◆ **Work request**
Top to bottom, give the entries again exactly as written.

◆ **Excerpted data**
◆ ◆ ◆

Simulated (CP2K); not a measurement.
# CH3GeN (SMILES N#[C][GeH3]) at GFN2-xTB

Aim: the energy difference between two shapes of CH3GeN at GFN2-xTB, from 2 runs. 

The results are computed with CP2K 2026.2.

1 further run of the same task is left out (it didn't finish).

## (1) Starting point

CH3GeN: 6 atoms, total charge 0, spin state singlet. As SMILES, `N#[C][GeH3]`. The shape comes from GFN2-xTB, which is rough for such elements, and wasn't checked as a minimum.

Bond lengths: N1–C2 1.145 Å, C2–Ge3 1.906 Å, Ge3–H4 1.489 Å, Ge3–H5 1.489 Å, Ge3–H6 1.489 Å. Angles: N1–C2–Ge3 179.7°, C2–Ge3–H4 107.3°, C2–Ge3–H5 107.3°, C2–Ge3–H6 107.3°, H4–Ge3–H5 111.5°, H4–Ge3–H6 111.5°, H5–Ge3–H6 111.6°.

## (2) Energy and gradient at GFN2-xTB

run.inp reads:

◆ ◆ ◆

◆ **Written reply**
Simulated (CP2K); not a measurement.
# CH3GeN (SMILES N#[C][GeH3]) at GFN2-xTB

Aim: the energy difference between two shapes of CH3GeN at GFN2-xTB, from 2 runs. 

The results are computed with CP2K 2026.2.

1 further run of the same task is left out (it didn't finish).

## (1) Starting point

CH3GeN: 6 atoms, total charge 0, spin state singlet. As SMILES, `N#[C][GeH3]`. The shape comes from GFN2-xTB, which is rough for such elements, and wasn't checked as a minimum.

Bond lengths: N1–C2 1.145 Å, C2–Ge3 1.906 Å, Ge3–H4 1.489 Å, Ge3–H5 1.489 Å, Ge3–H6 1.489 Å. Angles: N1–C2–Ge3 179.7°, C2–Ge3–H4 107.3°, C2–Ge3–H5 107.3°, C2–Ge3–H6 107.3°, H4–Ge3–H5 111.5°, H4–Ge3–H6 111.5°, H5–Ge3–H6 111.6°.

## (2) Energy and gradient at GFN2-xTB

run.inp reads:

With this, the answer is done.